___ Records shown
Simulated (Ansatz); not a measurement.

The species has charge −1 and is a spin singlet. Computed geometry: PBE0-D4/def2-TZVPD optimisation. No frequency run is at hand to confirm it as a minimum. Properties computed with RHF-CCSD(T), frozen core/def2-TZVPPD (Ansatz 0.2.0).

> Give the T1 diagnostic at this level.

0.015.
______

The full listing above is to be given again exactly.

§ Problem solution:
Simulated (Ansatz); not a measurement.

The species has charge −1 and is a spin singlet. Computed geometry: PBE0-D4/def2-TZVPD optimisation. No frequency run is at hand to confirm it as a minimum. Properties computed with RHF-CCSD(T), frozen core/def2-TZVPPD (Ansatz 0.2.0).

> Give the T1 diagnostic at this level.

0.015.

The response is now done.